◆ Assignment: Word for word, copy every line of the data.

Start of Exercise data

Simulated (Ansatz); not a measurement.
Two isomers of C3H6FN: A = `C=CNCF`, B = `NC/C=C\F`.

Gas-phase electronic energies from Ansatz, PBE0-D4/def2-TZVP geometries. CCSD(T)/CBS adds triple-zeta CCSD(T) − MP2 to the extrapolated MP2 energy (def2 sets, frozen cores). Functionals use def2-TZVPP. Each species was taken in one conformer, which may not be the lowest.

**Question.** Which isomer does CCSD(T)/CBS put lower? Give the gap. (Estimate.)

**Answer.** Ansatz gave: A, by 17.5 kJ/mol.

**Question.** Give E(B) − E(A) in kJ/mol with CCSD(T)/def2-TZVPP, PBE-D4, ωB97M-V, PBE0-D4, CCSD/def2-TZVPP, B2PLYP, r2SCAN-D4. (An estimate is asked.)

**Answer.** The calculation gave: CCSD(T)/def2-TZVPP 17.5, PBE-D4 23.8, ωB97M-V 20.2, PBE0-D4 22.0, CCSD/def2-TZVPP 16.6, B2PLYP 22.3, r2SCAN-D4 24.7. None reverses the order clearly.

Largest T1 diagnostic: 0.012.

End of Exercise data

◆ Written solution:
Simulated (Ansatz); not a measurement.
Two isomers of C3H6FN: A = `C=CNCF`, B = `NC/C=C\F`.

Gas-phase electronic energies from Ansatz, PBE0-D4/def2-TZVP geometries. CCSD(T)/CBS adds triple-zeta CCSD(T) − MP2 to the extrapolated MP2 energy (def2 sets, frozen cores). Functionals use def2-TZVPP. Each species was taken in one conformer, which may not be the lowest.

**Question.** Which isomer does CCSD(T)/CBS put lower? Give the gap. (Estimate.)

**Answer.** Ansatz gave: A, by 17.5 kJ/mol.

**Question.** Give E(B) − E(A) in kJ/mol with CCSD(T)/def2-TZVPP, PBE-D4, ωB97M-V, PBE0-D4, CCSD/def2-TZVPP, B2PLYP, r2SCAN-D4. (An estimate is asked.)

**Answer.** The calculation gave: CCSD(T)/def2-TZVPP 17.5, PBE-D4 23.8, ωB97M-V 20.2, PBE0-D4 22.0, CCSD/def2-TZVPP 16.6, B2PLYP 22.3, r2SCAN-D4 24.7. None reverses the order clearly.

Largest T1 diagnostic: 0.012.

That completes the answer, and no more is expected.